**ACTIVITY:**
The entries that follow include a run beginning at the line with "Related molecules: A" and ending at the line with "Answer. From A"; restate that run word for word and leave the rest out.

===== EXTRACTED DATA =====

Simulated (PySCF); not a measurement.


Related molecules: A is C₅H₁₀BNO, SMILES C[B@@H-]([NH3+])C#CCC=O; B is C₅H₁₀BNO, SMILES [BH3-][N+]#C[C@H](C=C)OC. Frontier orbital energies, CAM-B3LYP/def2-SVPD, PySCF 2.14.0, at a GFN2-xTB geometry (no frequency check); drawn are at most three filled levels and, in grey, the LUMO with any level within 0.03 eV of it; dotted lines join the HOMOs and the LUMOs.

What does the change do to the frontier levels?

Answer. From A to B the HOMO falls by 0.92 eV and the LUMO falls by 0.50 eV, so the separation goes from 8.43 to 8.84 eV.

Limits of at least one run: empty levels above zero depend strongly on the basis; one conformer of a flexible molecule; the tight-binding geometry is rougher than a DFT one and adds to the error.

=====

**EXPECTED ANSWER:**
Related molecules: A is C₅H₁₀BNO, SMILES C[B@@H-]([NH3+])C#CCC=O; B is C₅H₁₀BNO, SMILES [BH3-][N+]#C[C@H](C=C)OC. Frontier orbital energies, CAM-B3LYP/def2-SVPD, PySCF 2.14.0, at a GFN2-xTB geometry (no frequency check); drawn are at most three filled levels and, in grey, the LUMO with any level within 0.03 eV of it; dotted lines join the HOMOs and the LUMOs.

What does the change do to the frontier levels?

Answer. From A to B the HOMO falls by 0.92 eV and the LUMO falls by 0.50 eV, so the separation goes from 8.43 to 8.84 eV.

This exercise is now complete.